■ DATA LISTING ■
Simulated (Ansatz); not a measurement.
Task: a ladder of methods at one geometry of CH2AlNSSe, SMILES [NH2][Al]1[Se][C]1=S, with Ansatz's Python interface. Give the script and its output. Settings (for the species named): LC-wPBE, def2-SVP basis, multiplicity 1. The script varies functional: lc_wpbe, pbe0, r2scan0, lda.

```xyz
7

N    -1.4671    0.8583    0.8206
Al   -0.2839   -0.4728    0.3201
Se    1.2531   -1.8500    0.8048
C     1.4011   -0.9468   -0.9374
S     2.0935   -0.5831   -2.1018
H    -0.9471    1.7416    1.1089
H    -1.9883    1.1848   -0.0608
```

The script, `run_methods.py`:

■ ASSIGNMENT ■
Beginning with the very first line of the records above, please retype each line through the one that has "Task: a ladder", and add nothing.

■ WRITTEN SOLUTION ■
Simulated (Ansatz); not a measurement.
Task: a ladder of methods at one geometry of CH2AlNSSe, SMILES [NH2][Al]1[Se][C]1=S, with Ansatz's Python interface. Give the script and its output. Settings (for the species named): LC-wPBE, def2-SVP basis, multiplicity 1. The script varies functional: lc_wpbe, pbe0, r2scan0, lda.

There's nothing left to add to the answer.